▶ MATERIAL PROVIDED:
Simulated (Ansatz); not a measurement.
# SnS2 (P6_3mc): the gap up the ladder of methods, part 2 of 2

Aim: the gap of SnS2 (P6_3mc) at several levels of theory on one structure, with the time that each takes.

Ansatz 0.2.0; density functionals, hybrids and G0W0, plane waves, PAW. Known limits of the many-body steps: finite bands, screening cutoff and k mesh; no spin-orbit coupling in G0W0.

▶ WORK INSTRUCTION:
Every entry is to be retyped word for word.

▶ RESPONSE BOX:
Simulated (Ansatz); not a measurement.
# SnS2 (P6_3mc): the gap up the ladder of methods, part 2 of 2

Aim: the gap of SnS2 (P6_3mc) at several levels of theory on one structure, with the time that each takes.

Ansatz 0.2.0; density functionals, hybrids and G0W0, plane waves, PAW. Known limits of the many-body steps: finite bands, screening cutoff and k mesh; no spin-orbit coupling in G0W0.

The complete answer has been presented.